_ASSIGNMENT_.
Every record below, from first to last: print it exactly as shown.

_DATA EXTRACTS_.
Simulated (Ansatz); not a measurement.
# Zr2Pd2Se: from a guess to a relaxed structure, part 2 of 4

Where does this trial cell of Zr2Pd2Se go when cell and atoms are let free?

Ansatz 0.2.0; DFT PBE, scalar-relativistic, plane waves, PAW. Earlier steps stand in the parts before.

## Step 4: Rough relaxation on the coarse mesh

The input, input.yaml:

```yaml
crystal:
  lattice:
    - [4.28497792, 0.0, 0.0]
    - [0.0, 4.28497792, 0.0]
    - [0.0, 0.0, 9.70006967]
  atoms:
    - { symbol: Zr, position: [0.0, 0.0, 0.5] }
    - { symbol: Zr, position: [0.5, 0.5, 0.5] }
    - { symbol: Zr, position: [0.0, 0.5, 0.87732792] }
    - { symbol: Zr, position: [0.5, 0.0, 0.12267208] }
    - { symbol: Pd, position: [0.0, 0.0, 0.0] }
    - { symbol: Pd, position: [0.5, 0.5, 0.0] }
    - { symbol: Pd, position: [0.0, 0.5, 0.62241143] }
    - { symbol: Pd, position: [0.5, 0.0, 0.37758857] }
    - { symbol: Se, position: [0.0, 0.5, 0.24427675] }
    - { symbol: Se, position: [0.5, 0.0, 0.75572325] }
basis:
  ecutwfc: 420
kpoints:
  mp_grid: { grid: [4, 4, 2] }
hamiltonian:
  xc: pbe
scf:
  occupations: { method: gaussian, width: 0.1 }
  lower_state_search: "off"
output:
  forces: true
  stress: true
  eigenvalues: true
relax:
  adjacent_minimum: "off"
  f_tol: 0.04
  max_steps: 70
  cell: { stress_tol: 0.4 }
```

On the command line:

_TASK OUTPUT_.
Simulated (Ansatz); not a measurement.
# Zr2Pd2Se: from a guess to a relaxed structure, part 2 of 4

Where does this trial cell of Zr2Pd2Se go when cell and atoms are let free?

Ansatz 0.2.0; DFT PBE, scalar-relativistic, plane waves, PAW. Earlier steps stand in the parts before.

## Step 4: Rough relaxation on the coarse mesh

The input, input.yaml:

```yaml
crystal:
  lattice:
    - [4.28497792, 0.0, 0.0]
    - [0.0, 4.28497792, 0.0]
    - [0.0, 0.0, 9.70006967]
  atoms:
    - { symbol: Zr, position: [0.0, 0.0, 0.5] }
    - { symbol: Zr, position: [0.5, 0.5, 0.5] }
    - { symbol: Zr, position: [0.0, 0.5, 0.87732792] }
    - { symbol: Zr, position: [0.5, 0.0, 0.12267208] }
    - { symbol: Pd, position: [0.0, 0.0, 0.0] }
    - { symbol: Pd, position: [0.5, 0.5, 0.0] }
    - { symbol: Pd, position: [0.0, 0.5, 0.62241143] }
    - { symbol: Pd, position: [0.5, 0.0, 0.37758857] }
    - { symbol: Se, position: [0.0, 0.5, 0.24427675] }
    - { symbol: Se, position: [0.5, 0.0, 0.75572325] }
basis:
  ecutwfc: 420
kpoints:
  mp_grid: { grid: [4, 4, 2] }
hamiltonian:
  xc: pbe
scf:
  occupations: { method: gaussian, width: 0.1 }
  lower_state_search: "off"
output:
  forces: true
  stress: true
  eigenvalues: true
relax:
  adjacent_minimum: "off"
  f_tol: 0.04
  max_steps: 70
  cell: { stress_tol: 0.4 }
```

On the command line:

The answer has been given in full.